╭──

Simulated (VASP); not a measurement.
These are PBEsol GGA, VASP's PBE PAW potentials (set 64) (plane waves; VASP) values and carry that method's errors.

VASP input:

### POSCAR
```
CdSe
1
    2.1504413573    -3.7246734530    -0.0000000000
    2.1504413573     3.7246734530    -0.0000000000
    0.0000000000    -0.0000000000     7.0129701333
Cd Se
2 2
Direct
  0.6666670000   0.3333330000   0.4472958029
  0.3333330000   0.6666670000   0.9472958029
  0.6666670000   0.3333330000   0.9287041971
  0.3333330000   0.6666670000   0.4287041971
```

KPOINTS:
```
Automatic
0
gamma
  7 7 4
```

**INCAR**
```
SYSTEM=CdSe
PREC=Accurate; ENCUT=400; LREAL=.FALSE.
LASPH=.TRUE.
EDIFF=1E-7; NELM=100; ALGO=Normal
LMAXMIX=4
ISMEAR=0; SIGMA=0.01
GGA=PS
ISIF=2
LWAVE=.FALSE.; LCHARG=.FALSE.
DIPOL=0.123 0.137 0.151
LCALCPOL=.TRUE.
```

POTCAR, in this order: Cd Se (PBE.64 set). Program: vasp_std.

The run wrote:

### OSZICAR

╰──

*ACTIVITY*. Reproduce, please, the lines of the material from its first line down to the line containing "POTCAR, in this", keeping both ends and nothing beyond them.

*TASK OUTPUT*.
Simulated (VASP); not a measurement.
These are PBEsol GGA, VASP's PBE PAW potentials (set 64) (plane waves; VASP) values and carry that method's errors.

VASP input:

### POSCAR
```
CdSe
1
    2.1504413573    -3.7246734530    -0.0000000000
    2.1504413573     3.7246734530    -0.0000000000
    0.0000000000    -0.0000000000     7.0129701333
Cd Se
2 2
Direct
  0.6666670000   0.3333330000   0.4472958029
  0.3333330000   0.6666670000   0.9472958029
  0.6666670000   0.3333330000   0.9287041971
  0.3333330000   0.6666670000   0.4287041971
```

KPOINTS:
```
Automatic
0
gamma
  7 7 4
```

**INCAR**
```
SYSTEM=CdSe
PREC=Accurate; ENCUT=400; LREAL=.FALSE.
LASPH=.TRUE.
EDIFF=1E-7; NELM=100; ALGO=Normal
LMAXMIX=4
ISMEAR=0; SIGMA=0.01
GGA=PS
ISIF=2
LWAVE=.FALSE.; LCHARG=.FALSE.
DIPOL=0.123 0.137 0.151
LCALCPOL=.TRUE.
```

POTCAR, in this order: Cd Se (PBE.64 set). Program: vasp_std.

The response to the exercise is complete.